(Information):
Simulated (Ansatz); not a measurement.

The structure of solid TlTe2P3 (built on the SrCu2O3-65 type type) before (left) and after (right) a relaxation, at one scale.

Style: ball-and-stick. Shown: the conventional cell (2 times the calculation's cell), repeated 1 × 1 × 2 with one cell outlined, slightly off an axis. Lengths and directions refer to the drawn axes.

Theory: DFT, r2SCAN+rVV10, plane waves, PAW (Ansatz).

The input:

(Work item):
Go through the material and set every line down again exactly.

(Result):
Simulated (Ansatz); not a measurement.

The structure of solid TlTe2P3 (built on the SrCu2O3-65 type type) before (left) and after (right) a relaxation, at one scale.

Style: ball-and-stick. Shown: the conventional cell (2 times the calculation's cell), repeated 1 × 1 × 2 with one cell outlined, slightly off an axis. Lengths and directions refer to the drawn axes.

Theory: DFT, r2SCAN+rVV10, plane waves, PAW (Ansatz).

The input:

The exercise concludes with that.